· · · · · · ·
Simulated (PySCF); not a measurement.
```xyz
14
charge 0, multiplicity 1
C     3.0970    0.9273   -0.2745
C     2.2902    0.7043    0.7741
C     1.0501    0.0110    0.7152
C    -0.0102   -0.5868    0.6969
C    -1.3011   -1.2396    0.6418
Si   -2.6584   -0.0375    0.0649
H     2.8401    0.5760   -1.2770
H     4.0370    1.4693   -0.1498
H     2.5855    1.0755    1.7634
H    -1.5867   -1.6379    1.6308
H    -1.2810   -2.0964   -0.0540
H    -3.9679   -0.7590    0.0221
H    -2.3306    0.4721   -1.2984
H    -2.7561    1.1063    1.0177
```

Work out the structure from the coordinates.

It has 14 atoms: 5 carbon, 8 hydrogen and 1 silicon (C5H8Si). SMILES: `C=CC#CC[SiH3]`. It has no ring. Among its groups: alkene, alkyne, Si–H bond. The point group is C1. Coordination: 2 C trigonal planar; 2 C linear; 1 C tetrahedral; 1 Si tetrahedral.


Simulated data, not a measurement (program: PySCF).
· · · · · · ·

» **Assigned task**
Copy the records above exactly, please, but only from the first line through the line containing "It has 14 atoms: 5".

» **Written reply**
Simulated (PySCF); not a measurement.
```xyz
14
charge 0, multiplicity 1
C     3.0970    0.9273   -0.2745
C     2.2902    0.7043    0.7741
C     1.0501    0.0110    0.7152
C    -0.0102   -0.5868    0.6969
C    -1.3011   -1.2396    0.6418
Si   -2.6584   -0.0375    0.0649
H     2.8401    0.5760   -1.2770
H     4.0370    1.4693   -0.1498
H     2.5855    1.0755    1.7634
H    -1.5867   -1.6379    1.6308
H    -1.2810   -2.0964   -0.0540
H    -3.9679   -0.7590    0.0221
H    -2.3306    0.4721   -1.2984
H    -2.7561    1.1063    1.0177
```

Work out the structure from the coordinates.

It has 14 atoms: 5 carbon, 8 hydrogen and 1 silicon (C5H8Si). SMILES: `C=CC#CC[SiH3]`. It has no ring. Among its groups: alkene, alkyne, Si–H bond. The point group is C1. Coordination: 2 C trigonal planar; 2 C linear; 1 C tetrahedral; 1 Si tetrahedral.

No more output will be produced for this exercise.